▸ REQUIRED ACTION
In the entries below, find the line with "Starting frame of" and the line with "Theory: DFT LDA, scalar-relativistic, plane". Reproduce those two lines and every line between them exactly, and nothing more.

▸ DATASET CONTENT
--*--

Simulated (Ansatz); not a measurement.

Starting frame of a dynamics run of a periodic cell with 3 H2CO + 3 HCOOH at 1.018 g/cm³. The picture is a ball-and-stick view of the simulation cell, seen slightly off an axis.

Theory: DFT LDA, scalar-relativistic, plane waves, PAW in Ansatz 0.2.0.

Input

--*--

▸ PROBLEM SOLUTION
Starting frame of a dynamics run of a periodic cell with 3 H2CO + 3 HCOOH at 1.018 g/cm³. The picture is a ball-and-stick view of the simulation cell, seen slightly off an axis.

Theory: DFT LDA, scalar-relativistic, plane waves, PAW in Ansatz 0.2.0.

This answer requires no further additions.